▼▼▼

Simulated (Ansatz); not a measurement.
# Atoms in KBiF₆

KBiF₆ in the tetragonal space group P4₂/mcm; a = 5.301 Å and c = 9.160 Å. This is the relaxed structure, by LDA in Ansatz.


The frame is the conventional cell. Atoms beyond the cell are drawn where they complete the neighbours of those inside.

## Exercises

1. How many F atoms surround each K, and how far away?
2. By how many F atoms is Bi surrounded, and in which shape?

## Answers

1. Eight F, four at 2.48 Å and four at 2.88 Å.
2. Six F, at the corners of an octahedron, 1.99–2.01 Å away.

▲▲▲

• _WORK ITEM_:
Repeat the records above exactly.

• _RESPONSE BOX_:
Simulated (Ansatz); not a measurement.
# Atoms in KBiF₆

KBiF₆ in the tetragonal space group P4₂/mcm; a = 5.301 Å and c = 9.160 Å. This is the relaxed structure, by LDA in Ansatz.


The frame is the conventional cell. Atoms beyond the cell are drawn where they complete the neighbours of those inside.

## Exercises

1. How many F atoms surround each K, and how far away?
2. By how many F atoms is Bi surrounded, and in which shape?

## Answers

1. Eight F, four at 2.48 Å and four at 2.88 Å.
2. Six F, at the corners of an octahedron, 1.99–2.01 Å away.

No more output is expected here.